EXCERPTED RECORDS
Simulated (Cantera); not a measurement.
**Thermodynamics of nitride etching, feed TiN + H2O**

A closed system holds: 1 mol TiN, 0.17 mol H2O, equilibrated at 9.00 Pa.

WORK ITEM
Restate each line of the records above without any deviation.

WRITTEN SOLUTION
Simulated (Cantera); not a measurement.
**Thermodynamics of nitride etching, feed TiN + H2O**

A closed system holds: 1 mol TiN, 0.17 mol H2O, equilibrated at 9.00 Pa.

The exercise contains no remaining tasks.